- _DATASET RECORDS_:
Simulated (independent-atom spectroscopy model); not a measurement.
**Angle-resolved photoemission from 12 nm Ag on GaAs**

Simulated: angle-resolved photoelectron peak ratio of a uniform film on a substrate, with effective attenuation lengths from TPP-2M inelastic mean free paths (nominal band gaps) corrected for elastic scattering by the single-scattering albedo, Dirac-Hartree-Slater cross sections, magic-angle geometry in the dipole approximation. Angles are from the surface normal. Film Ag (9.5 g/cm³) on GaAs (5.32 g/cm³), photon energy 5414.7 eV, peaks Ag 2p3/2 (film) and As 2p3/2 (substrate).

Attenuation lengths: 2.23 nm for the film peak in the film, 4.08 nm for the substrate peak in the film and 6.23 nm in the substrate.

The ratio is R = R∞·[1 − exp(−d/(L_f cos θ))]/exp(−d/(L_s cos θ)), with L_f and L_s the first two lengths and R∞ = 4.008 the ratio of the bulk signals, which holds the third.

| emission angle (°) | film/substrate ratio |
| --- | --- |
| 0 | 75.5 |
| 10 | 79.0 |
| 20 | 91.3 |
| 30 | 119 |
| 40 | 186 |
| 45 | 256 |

- _ACTIVITY_: Return exactly the lines from the beginning of the data above through the one containing "Ag on GaAs**", please. Include both end lines and add nothing else.

- _EXERCISE OUTPUT_:
Simulated (independent-atom spectroscopy model); not a measurement.
**Angle-resolved photoemission from 12 nm Ag on GaAs**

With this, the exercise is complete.